WORK ITEM: Each line of the listing below, from the very first to the one that contains "### 13. Relaxing the bilayer", is to be retyped exactly as it stands.

· · ·

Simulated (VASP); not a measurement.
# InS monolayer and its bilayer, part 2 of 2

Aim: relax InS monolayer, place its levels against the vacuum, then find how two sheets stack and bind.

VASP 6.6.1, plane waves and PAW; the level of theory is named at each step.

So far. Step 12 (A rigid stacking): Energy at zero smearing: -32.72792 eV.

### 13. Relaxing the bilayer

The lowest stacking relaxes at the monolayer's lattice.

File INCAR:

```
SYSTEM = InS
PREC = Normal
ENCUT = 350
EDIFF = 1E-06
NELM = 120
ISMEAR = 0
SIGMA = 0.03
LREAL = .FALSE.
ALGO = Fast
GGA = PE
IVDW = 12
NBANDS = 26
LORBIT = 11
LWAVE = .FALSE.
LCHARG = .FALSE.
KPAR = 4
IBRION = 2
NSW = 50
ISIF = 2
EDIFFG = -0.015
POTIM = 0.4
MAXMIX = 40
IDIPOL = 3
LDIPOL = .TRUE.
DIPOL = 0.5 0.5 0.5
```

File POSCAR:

· · ·

TASK SOLUTION:
Simulated (VASP); not a measurement.
# InS monolayer and its bilayer, part 2 of 2

Aim: relax InS monolayer, place its levels against the vacuum, then find how two sheets stack and bind.

VASP 6.6.1, plane waves and PAW; the level of theory is named at each step.

So far. Step 12 (A rigid stacking): Energy at zero smearing: -32.72792 eV.

### 13. Relaxing the bilayer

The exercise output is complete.